Record set below:

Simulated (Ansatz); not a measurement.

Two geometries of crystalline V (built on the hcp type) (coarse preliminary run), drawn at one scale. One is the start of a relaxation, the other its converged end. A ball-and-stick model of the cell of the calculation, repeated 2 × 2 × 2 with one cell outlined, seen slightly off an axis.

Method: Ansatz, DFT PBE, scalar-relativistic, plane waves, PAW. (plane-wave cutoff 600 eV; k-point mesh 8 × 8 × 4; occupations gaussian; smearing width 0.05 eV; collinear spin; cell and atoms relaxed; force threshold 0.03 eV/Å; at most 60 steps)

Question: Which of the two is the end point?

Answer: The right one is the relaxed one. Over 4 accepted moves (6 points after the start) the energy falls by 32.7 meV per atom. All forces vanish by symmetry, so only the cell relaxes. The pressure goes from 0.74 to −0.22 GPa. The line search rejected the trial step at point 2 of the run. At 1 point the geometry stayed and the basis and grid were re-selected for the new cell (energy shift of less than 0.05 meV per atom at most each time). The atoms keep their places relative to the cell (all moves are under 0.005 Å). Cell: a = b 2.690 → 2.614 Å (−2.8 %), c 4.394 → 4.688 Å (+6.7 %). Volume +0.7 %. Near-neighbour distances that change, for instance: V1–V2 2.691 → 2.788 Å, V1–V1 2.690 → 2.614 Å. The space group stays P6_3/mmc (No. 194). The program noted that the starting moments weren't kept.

End of Record set.

■ Work instruction
Copy out only the lines of the records above from the one with "Two geometries of" through the one with "Question: Which of the two is the end point?", exactly as they stand, both included.

■ Answer area
Two geometries of crystalline V (built on the hcp type) (coarse preliminary run), drawn at one scale. One is the start of a relaxation, the other its converged end. A ball-and-stick model of the cell of the calculation, repeated 2 × 2 × 2 with one cell outlined, seen slightly off an axis.

Method: Ansatz, DFT PBE, scalar-relativistic, plane waves, PAW. (plane-wave cutoff 600 eV; k-point mesh 8 × 8 × 4; occupations gaussian; smearing width 0.05 eV; collinear spin; cell and atoms relaxed; force threshold 0.03 eV/Å; at most 60 steps)

Question: Which of the two is the end point?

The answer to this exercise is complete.